=== INFORMATION SUPPLIED ===
··········

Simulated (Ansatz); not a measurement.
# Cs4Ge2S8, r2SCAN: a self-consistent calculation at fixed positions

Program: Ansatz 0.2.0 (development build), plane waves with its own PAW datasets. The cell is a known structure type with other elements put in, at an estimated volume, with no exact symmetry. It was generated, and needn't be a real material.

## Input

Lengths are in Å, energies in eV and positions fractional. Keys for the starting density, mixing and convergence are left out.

··········

=== WORK REQUEST ===
Copy each entry exactly.

=== ANSWER BOX ===
Simulated (Ansatz); not a measurement.
# Cs4Ge2S8, r2SCAN: a self-consistent calculation at fixed positions

Program: Ansatz 0.2.0 (development build), plane waves with its own PAW datasets. The cell is a known structure type with other elements put in, at an estimated volume, with no exact symmetry. It was generated, and needn't be a real material.

## Input

Lengths are in Å, energies in eV and positions fractional. Keys for the starting density, mixing and convergence are left out.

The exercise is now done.